# Work task
Word for word, restate the records that come after this.

# Supplied records
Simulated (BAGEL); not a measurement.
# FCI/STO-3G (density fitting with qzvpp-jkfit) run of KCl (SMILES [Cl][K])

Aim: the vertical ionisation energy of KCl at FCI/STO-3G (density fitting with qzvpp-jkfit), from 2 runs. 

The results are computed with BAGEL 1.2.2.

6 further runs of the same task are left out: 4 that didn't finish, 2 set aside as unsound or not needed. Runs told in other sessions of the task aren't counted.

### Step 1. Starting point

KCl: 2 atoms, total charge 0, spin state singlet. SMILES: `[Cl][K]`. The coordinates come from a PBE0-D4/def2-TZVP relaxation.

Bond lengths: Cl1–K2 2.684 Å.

# Exercise response
Simulated (BAGEL); not a measurement.
# FCI/STO-3G (density fitting with qzvpp-jkfit) run of KCl (SMILES [Cl][K])

Aim: the vertical ionisation energy of KCl at FCI/STO-3G (density fitting with qzvpp-jkfit), from 2 runs. 

The results are computed with BAGEL 1.2.2.

6 further runs of the same task are left out: 4 that didn't finish, 2 set aside as unsound or not needed. Runs told in other sessions of the task aren't counted.

### Step 1. Starting point

KCl: 2 atoms, total charge 0, spin state singlet. SMILES: `[Cl][K]`. The coordinates come from a PBE0-D4/def2-TZVP relaxation.

Bond lengths: Cl1–K2 2.684 Å.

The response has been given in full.